WORK INSTRUCTION: Starting at the top of the records, output every line through the one that contains "Q: Which map belongs to which system?", keeping each exactly as it appears.

GIVEN ENTRIES:
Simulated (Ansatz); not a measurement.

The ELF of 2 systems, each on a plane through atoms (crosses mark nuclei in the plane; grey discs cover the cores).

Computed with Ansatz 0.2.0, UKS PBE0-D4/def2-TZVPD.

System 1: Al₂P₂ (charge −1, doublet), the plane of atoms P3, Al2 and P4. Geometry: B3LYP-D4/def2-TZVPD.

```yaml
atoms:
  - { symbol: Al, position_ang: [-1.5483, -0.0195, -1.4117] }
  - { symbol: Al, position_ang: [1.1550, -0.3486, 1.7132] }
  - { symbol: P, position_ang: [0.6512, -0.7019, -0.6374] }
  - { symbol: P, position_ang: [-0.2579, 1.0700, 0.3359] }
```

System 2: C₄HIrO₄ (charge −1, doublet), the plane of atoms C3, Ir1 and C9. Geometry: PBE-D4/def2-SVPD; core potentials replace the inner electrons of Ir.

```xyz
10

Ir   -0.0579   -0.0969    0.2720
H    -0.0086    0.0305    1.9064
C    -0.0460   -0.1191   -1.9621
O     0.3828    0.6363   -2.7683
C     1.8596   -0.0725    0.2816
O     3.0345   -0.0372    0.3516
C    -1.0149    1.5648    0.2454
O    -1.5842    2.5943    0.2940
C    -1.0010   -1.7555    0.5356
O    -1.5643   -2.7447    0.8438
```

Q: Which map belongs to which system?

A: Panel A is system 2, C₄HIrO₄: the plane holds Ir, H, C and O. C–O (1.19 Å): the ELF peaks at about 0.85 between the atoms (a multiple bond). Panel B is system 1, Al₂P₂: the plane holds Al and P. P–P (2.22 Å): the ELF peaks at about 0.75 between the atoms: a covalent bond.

RESPONSE BOX:
Simulated (Ansatz); not a measurement.

The ELF of 2 systems, each on a plane through atoms (crosses mark nuclei in the plane; grey discs cover the cores).

Computed with Ansatz 0.2.0, UKS PBE0-D4/def2-TZVPD.

System 1: Al₂P₂ (charge −1, doublet), the plane of atoms P3, Al2 and P4. Geometry: B3LYP-D4/def2-TZVPD.

```yaml
atoms:
  - { symbol: Al, position_ang: [-1.5483, -0.0195, -1.4117] }
  - { symbol: Al, position_ang: [1.1550, -0.3486, 1.7132] }
  - { symbol: P, position_ang: [0.6512, -0.7019, -0.6374] }
  - { symbol: P, position_ang: [-0.2579, 1.0700, 0.3359] }
```

System 2: C₄HIrO₄ (charge −1, doublet), the plane of atoms C3, Ir1 and C9. Geometry: PBE-D4/def2-SVPD; core potentials replace the inner electrons of Ir.

```xyz
10

Ir   -0.0579   -0.0969    0.2720
H    -0.0086    0.0305    1.9064
C    -0.0460   -0.1191   -1.9621
O     0.3828    0.6363   -2.7683
C     1.8596   -0.0725    0.2816
O     3.0345   -0.0372    0.3516
C    -1.0149    1.5648    0.2454
O    -1.5842    2.5943    0.2940
C    -1.0010   -1.7555    0.5356
O    -1.5643   -2.7447    0.8438
```

Q: Which map belongs to which system?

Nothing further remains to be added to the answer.